Assignment:
In the entries that follow, find the line containing "All numbers are", then output exactly every line from the first through that one.

[[ Records provided open ]]
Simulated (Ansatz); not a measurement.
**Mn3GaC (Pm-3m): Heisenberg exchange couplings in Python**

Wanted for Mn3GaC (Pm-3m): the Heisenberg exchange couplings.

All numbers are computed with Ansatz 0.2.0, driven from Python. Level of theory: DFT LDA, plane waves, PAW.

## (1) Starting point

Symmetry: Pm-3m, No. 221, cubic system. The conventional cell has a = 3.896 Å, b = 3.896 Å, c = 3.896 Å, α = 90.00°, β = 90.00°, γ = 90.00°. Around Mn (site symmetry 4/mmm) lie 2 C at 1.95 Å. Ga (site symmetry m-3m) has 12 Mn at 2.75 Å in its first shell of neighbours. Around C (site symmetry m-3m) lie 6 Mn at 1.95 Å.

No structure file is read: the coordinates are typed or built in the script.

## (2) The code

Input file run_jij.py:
[[ Records provided closed ]]

Answer box:
Simulated (Ansatz); not a measurement.
**Mn3GaC (Pm-3m): Heisenberg exchange couplings in Python**

Wanted for Mn3GaC (Pm-3m): the Heisenberg exchange couplings.

All numbers are computed with Ansatz 0.2.0, driven from Python. Level of theory: DFT LDA, plane waves, PAW.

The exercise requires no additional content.